> EXTRACTED MATERIAL:
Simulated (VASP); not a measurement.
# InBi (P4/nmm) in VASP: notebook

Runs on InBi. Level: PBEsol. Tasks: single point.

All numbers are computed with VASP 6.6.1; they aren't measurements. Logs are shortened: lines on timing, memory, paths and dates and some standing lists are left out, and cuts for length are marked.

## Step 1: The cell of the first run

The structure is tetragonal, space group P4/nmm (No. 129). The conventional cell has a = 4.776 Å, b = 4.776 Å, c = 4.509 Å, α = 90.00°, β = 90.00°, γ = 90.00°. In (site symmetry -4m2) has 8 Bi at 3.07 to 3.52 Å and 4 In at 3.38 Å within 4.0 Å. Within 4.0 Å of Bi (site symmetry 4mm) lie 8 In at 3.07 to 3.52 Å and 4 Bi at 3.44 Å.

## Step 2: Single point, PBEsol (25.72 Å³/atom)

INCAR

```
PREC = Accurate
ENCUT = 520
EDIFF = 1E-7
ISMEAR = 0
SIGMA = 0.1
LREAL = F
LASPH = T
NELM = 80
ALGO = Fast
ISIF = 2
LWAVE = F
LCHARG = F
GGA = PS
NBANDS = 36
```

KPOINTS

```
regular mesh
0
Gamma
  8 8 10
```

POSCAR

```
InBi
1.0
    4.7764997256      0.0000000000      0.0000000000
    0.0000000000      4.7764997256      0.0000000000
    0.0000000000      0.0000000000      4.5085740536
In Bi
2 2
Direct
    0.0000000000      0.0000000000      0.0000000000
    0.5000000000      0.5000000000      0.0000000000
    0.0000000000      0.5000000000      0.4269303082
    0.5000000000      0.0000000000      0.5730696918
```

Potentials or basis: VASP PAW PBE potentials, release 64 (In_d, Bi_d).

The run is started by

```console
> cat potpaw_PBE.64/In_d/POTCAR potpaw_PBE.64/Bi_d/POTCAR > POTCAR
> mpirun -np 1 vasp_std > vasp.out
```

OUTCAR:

> REQUIREMENT:
In the material above, locate the line containing "All numbers are" and the line containing "## Step 1: The cell of the first run". Transcribe exactly those two lines and every line between them, and nothing more.

> WRITTEN SOLUTION:
All numbers are computed with VASP 6.6.1; they aren't measurements. Logs are shortened: lines on timing, memory, paths and dates and some standing lists are left out, and cuts for length are marked.

## Step 1: The cell of the first run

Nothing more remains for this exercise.